Information given »
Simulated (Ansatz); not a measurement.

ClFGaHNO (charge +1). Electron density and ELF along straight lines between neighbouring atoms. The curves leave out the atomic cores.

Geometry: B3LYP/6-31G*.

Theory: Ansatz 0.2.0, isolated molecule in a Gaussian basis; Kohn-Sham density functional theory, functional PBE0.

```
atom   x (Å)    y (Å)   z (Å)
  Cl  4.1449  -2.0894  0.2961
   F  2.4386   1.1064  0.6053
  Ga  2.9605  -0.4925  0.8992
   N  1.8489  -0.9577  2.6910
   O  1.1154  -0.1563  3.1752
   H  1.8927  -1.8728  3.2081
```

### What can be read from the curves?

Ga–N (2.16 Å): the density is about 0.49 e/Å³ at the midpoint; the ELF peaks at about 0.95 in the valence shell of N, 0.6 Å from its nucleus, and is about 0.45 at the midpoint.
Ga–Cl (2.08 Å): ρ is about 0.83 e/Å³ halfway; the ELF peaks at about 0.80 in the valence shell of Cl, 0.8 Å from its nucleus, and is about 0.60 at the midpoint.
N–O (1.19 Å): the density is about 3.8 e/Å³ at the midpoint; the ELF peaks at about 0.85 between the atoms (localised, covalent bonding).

Action item » The entries above must be retyped exactly, down to the last character.

Task response »
Simulated (Ansatz); not a measurement.

ClFGaHNO (charge +1). Electron density and ELF along straight lines between neighbouring atoms. The curves leave out the atomic cores.

Geometry: B3LYP/6-31G*.

Theory: Ansatz 0.2.0, isolated molecule in a Gaussian basis; Kohn-Sham density functional theory, functional PBE0.

```
atom   x (Å)    y (Å)   z (Å)
  Cl  4.1449  -2.0894  0.2961
   F  2.4386   1.1064  0.6053
  Ga  2.9605  -0.4925  0.8992
   N  1.8489  -0.9577  2.6910
   O  1.1154  -0.1563  3.1752
   H  1.8927  -1.8728  3.2081
```

### What can be read from the curves?

Ga–N (2.16 Å): the density is about 0.49 e/Å³ at the midpoint; the ELF peaks at about 0.95 in the valence shell of N, 0.6 Å from its nucleus, and is about 0.45 at the midpoint.
Ga–Cl (2.08 Å): ρ is about 0.83 e/Å³ halfway; the ELF peaks at about 0.80 in the valence shell of Cl, 0.8 Å from its nucleus, and is about 0.60 at the midpoint.
N–O (1.19 Å): the density is about 3.8 e/Å³ at the midpoint; the ELF peaks at about 0.85 between the atoms (localised, covalent bonding).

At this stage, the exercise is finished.